## Records shown
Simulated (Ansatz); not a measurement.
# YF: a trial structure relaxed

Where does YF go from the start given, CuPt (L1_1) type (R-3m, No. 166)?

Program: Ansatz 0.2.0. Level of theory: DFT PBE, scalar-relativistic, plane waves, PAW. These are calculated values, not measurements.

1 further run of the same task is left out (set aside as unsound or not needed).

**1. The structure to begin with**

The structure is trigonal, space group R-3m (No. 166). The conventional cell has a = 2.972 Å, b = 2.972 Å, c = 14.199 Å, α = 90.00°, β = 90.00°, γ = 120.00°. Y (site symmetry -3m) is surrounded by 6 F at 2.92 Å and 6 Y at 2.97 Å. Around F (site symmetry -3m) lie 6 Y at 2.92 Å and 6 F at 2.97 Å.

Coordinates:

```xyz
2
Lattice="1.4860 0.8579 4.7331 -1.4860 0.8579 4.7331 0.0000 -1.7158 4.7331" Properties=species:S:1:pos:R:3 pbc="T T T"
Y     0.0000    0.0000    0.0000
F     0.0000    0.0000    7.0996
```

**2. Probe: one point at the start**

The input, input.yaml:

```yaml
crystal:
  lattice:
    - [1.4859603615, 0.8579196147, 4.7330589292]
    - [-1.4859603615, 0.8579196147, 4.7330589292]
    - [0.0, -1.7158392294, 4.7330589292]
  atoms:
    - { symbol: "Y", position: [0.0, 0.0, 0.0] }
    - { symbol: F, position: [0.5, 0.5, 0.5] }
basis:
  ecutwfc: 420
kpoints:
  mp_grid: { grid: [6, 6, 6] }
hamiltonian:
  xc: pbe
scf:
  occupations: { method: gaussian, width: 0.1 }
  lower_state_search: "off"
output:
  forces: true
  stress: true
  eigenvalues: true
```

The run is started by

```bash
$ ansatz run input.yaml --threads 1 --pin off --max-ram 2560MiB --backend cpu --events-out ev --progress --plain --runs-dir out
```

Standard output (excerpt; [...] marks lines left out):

## Required action
Please retype, with no changes, the lines that run from the first line of the entries to the line with "to begin with**", both ends included.

## Response
Simulated (Ansatz); not a measurement.
# YF: a trial structure relaxed

Where does YF go from the start given, CuPt (L1_1) type (R-3m, No. 166)?

Program: Ansatz 0.2.0. Level of theory: DFT PBE, scalar-relativistic, plane waves, PAW. These are calculated values, not measurements.

1 further run of the same task is left out (set aside as unsound or not needed).

**1. The structure to begin with**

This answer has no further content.